● Requirement: For this exercise, restate word for word only the lines from the first line of the data to the line containing "The cell holds".

%%

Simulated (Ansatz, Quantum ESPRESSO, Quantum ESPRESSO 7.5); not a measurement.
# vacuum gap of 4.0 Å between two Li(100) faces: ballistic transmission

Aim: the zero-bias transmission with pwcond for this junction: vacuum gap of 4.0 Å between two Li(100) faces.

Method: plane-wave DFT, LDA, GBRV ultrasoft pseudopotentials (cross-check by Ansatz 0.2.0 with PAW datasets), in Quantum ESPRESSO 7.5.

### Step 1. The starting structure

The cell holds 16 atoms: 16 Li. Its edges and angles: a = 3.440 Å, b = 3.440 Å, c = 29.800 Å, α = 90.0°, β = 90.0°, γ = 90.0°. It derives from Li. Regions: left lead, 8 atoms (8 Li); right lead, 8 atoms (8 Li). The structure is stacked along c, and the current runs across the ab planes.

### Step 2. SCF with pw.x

%%

● Response:
Simulated (Ansatz, Quantum ESPRESSO, Quantum ESPRESSO 7.5); not a measurement.
# vacuum gap of 4.0 Å between two Li(100) faces: ballistic transmission

Aim: the zero-bias transmission with pwcond for this junction: vacuum gap of 4.0 Å between two Li(100) faces.

Method: plane-wave DFT, LDA, GBRV ultrasoft pseudopotentials (cross-check by Ansatz 0.2.0 with PAW datasets), in Quantum ESPRESSO 7.5.

### Step 1. The starting structure

The cell holds 16 atoms: 16 Li. Its edges and angles: a = 3.440 Å, b = 3.440 Å, c = 29.800 Å, α = 90.0°, β = 90.0°, γ = 90.0°. It derives from Li. Regions: left lead, 8 atoms (8 Li); right lead, 8 atoms (8 Li). The structure is stacked along c, and the current runs across the ab planes.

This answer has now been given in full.